### Brief
With nothing left out, give the data back exactly.

### Dataset entries
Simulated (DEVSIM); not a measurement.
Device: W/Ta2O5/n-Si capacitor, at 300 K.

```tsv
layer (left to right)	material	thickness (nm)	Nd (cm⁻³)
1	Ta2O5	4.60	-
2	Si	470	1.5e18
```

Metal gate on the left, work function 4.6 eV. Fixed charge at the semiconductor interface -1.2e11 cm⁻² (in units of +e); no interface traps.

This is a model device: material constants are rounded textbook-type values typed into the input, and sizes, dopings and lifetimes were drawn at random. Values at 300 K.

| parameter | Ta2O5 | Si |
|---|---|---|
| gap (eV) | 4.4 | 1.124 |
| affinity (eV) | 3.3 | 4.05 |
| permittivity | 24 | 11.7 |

### Expected answer
Simulated (DEVSIM); not a measurement.
Device: W/Ta2O5/n-Si capacitor, at 300 K.

```tsv
layer (left to right)	material	thickness (nm)	Nd (cm⁻³)
1	Ta2O5	4.60	-
2	Si	470	1.5e18
```

Metal gate on the left, work function 4.6 eV. Fixed charge at the semiconductor interface -1.2e11 cm⁻² (in units of +e); no interface traps.

This is a model device: material constants are rounded textbook-type values typed into the input, and sizes, dopings and lifetimes were drawn at random. Values at 300 K.

| parameter | Ta2O5 | Si |
|---|---|---|
| gap (eV) | 4.4 | 1.124 |
| affinity (eV) | 3.3 | 4.05 |
| permittivity | 24 | 11.7 |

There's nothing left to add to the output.